· · ·
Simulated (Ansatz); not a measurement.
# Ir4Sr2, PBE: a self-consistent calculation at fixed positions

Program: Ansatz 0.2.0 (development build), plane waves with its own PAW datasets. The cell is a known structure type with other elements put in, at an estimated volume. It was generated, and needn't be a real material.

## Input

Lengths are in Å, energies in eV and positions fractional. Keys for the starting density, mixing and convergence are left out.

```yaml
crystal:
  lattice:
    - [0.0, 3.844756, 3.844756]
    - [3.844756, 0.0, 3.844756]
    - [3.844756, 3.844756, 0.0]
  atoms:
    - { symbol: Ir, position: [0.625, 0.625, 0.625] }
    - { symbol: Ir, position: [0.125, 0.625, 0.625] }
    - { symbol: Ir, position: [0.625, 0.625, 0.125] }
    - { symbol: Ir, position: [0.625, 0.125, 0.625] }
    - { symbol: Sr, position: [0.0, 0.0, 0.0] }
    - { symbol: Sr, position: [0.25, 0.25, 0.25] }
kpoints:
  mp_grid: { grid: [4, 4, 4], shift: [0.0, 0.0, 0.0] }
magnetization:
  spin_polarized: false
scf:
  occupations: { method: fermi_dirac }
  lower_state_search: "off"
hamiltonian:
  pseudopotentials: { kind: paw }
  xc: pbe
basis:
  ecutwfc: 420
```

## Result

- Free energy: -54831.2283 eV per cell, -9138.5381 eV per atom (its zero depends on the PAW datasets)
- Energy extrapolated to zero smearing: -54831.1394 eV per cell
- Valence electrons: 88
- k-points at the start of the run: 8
· · ·

Assignment: In the data above, retype exactly and only the lines between the one holding "- Energy extrapolated" and the one holding "- Valence electrons: 88", inclusive.

Answer space:
- Energy extrapolated to zero smearing: -54831.1394 eV per cell
- Valence electrons: 88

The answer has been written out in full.